>>>>

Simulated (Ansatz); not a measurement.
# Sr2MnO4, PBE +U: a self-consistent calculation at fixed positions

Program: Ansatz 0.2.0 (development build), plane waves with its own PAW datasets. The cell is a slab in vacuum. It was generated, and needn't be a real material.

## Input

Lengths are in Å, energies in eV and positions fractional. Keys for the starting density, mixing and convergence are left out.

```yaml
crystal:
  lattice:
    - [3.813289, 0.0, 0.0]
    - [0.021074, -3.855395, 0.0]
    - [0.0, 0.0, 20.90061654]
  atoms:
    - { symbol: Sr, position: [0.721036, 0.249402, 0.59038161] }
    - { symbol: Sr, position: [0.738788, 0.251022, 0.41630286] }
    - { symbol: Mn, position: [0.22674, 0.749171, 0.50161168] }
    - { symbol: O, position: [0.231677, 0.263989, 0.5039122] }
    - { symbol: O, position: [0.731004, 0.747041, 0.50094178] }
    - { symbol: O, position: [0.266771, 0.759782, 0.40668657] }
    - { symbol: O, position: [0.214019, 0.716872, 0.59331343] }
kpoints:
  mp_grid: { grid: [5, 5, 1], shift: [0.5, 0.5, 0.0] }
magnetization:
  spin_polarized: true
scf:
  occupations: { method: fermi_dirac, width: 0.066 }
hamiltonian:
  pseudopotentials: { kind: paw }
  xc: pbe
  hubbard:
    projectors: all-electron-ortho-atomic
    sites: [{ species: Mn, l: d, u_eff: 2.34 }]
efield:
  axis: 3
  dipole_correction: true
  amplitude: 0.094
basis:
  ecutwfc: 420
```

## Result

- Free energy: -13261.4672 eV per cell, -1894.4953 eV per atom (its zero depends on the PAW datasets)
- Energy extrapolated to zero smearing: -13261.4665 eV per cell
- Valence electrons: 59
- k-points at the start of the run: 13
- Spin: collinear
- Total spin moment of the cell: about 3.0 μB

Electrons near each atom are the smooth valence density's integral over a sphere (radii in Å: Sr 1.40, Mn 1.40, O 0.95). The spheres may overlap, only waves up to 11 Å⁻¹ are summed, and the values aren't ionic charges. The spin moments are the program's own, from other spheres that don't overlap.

<<<<

▶ _ASSIGNED TASK_: What do the lines above say from the one containing "- Energy extrapolated" down to the one containing "- Total spin moment of the cell: about 3.0 μB"? Return them exactly, both end lines included, and only them.

▶ _TASK ANSWER_:
- Energy extrapolated to zero smearing: -13261.4665 eV per cell
- Valence electrons: 59
- k-points at the start of the run: 13
- Spin: collinear
- Total spin moment of the cell: about 3.0 μB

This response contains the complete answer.